··········

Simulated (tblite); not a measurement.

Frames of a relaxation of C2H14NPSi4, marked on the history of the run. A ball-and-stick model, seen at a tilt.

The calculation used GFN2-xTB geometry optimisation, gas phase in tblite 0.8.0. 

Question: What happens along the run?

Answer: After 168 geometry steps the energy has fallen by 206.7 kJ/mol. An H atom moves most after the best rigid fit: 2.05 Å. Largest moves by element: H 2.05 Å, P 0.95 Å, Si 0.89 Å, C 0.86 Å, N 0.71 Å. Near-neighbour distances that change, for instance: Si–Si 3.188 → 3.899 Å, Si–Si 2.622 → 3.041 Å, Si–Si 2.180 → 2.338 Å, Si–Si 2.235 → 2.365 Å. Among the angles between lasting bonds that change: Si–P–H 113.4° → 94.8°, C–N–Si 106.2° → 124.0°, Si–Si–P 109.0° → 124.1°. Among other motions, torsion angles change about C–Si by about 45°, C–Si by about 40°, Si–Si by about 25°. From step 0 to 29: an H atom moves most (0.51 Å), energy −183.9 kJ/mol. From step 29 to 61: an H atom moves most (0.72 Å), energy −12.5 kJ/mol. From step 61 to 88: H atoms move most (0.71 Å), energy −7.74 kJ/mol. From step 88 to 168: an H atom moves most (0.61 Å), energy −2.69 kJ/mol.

··········

Work request »
Output the entries exactly. Leave nothing out.

Exercise answer »
Simulated (tblite); not a measurement.

Frames of a relaxation of C2H14NPSi4, marked on the history of the run. A ball-and-stick model, seen at a tilt.

The calculation used GFN2-xTB geometry optimisation, gas phase in tblite 0.8.0. 

Question: What happens along the run?

Answer: After 168 geometry steps the energy has fallen by 206.7 kJ/mol. An H atom moves most after the best rigid fit: 2.05 Å. Largest moves by element: H 2.05 Å, P 0.95 Å, Si 0.89 Å, C 0.86 Å, N 0.71 Å. Near-neighbour distances that change, for instance: Si–Si 3.188 → 3.899 Å, Si–Si 2.622 → 3.041 Å, Si–Si 2.180 → 2.338 Å, Si–Si 2.235 → 2.365 Å. Among the angles between lasting bonds that change: Si–P–H 113.4° → 94.8°, C–N–Si 106.2° → 124.0°, Si–Si–P 109.0° → 124.1°. Among other motions, torsion angles change about C–Si by about 45°, C–Si by about 40°, Si–Si by about 25°. From step 0 to 29: an H atom moves most (0.51 Å), energy −183.9 kJ/mol. From step 29 to 61: an H atom moves most (0.72 Å), energy −12.5 kJ/mol. From step 61 to 88: H atoms move most (0.71 Å), energy −7.74 kJ/mol. From step 88 to 168: an H atom moves most (0.61 Å), energy −2.69 kJ/mol.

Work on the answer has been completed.